Source material:
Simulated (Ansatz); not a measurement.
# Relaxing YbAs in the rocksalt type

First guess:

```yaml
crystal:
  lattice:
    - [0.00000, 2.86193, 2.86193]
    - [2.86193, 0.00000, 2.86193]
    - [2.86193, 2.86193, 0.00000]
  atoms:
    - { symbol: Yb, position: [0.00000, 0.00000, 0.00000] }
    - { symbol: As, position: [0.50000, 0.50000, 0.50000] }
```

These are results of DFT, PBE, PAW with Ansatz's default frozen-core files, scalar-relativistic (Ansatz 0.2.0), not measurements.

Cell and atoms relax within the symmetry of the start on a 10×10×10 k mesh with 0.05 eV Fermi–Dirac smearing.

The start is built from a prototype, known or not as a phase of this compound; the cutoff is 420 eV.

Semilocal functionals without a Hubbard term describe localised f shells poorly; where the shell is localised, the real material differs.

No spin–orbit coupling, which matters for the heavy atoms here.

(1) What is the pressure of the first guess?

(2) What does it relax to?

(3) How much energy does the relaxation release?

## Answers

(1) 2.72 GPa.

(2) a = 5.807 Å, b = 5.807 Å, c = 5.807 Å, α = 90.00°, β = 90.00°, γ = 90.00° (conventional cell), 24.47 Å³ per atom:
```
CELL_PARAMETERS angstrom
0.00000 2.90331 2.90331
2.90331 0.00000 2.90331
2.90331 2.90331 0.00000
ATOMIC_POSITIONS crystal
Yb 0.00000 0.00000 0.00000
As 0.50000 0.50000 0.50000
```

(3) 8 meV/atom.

Work item: In the data above, which lines lie between the line with "These are results" and the line with "Cell and atoms", inclusive? Print those lines exactly and nothing else.

Answer section:
These are results of DFT, PBE, PAW with Ansatz's default frozen-core files, scalar-relativistic (Ansatz 0.2.0), not measurements.

Cell and atoms relax within the symmetry of the start on a 10×10×10 k mesh with 0.05 eV Fermi–Dirac smearing.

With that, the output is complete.